- Exercise: Would you output all the data exactly as it stands?

- Data extract:
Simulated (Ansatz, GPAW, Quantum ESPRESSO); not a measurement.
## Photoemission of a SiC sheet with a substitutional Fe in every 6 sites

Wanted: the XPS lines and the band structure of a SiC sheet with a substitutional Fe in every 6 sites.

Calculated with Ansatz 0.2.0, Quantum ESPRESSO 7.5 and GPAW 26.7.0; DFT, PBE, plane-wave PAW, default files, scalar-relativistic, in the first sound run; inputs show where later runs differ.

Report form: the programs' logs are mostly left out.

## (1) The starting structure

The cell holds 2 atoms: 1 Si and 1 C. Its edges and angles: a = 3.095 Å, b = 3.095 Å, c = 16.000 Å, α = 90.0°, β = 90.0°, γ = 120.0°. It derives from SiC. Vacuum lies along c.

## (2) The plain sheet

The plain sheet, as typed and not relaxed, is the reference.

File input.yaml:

- Exercise solution:
Simulated (Ansatz, GPAW, Quantum ESPRESSO); not a measurement.
## Photoemission of a SiC sheet with a substitutional Fe in every 6 sites

Wanted: the XPS lines and the band structure of a SiC sheet with a substitutional Fe in every 6 sites.

Calculated with Ansatz 0.2.0, Quantum ESPRESSO 7.5 and GPAW 26.7.0; DFT, PBE, plane-wave PAW, default files, scalar-relativistic, in the first sound run; inputs show where later runs differ.

Report form: the programs' logs are mostly left out.

## (1) The starting structure

The cell holds 2 atoms: 1 Si and 1 C. Its edges and angles: a = 3.095 Å, b = 3.095 Å, c = 16.000 Å, α = 90.0°, β = 90.0°, γ = 120.0°. It derives from SiC. Vacuum lies along c.

## (2) The plain sheet

The plain sheet, as typed and not relaxed, is the reference.

File input.yaml:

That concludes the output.